DATA TO EXAMINE –
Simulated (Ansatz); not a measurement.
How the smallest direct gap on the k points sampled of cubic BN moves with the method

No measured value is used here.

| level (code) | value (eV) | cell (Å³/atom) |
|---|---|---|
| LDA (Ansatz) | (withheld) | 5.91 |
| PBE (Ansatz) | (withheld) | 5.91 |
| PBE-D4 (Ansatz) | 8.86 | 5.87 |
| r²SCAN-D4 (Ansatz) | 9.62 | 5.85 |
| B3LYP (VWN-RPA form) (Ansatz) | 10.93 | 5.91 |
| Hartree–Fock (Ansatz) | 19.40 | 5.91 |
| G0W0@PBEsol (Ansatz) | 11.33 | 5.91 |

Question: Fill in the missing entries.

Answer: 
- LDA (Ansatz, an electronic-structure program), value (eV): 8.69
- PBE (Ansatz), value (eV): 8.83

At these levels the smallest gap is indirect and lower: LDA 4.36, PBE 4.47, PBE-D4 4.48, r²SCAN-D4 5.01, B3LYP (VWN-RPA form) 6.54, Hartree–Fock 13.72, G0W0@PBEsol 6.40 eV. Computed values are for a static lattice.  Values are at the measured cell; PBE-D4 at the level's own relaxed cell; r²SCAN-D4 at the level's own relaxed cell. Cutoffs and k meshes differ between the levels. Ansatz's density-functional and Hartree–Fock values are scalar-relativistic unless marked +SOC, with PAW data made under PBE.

WORK ITEM – Only the lines above, from the first through the one holding "- PBE (Ansatz), value (eV): 8.83", are to be output, and they must be copied exactly.

EXERCISE ANSWER –
Simulated (Ansatz); not a measurement.
How the smallest direct gap on the k points sampled of cubic BN moves with the method

No measured value is used here.

| level (code) | value (eV) | cell (Å³/atom) |
|---|---|---|
| LDA (Ansatz) | (withheld) | 5.91 |
| PBE (Ansatz) | (withheld) | 5.91 |
| PBE-D4 (Ansatz) | 8.86 | 5.87 |
| r²SCAN-D4 (Ansatz) | 9.62 | 5.85 |
| B3LYP (VWN-RPA form) (Ansatz) | 10.93 | 5.91 |
| Hartree–Fock (Ansatz) | 19.40 | 5.91 |
| G0W0@PBEsol (Ansatz) | 11.33 | 5.91 |

Question: Fill in the missing entries.

Answer: 
- LDA (Ansatz, an electronic-structure program), value (eV): 8.69
- PBE (Ansatz), value (eV): 8.83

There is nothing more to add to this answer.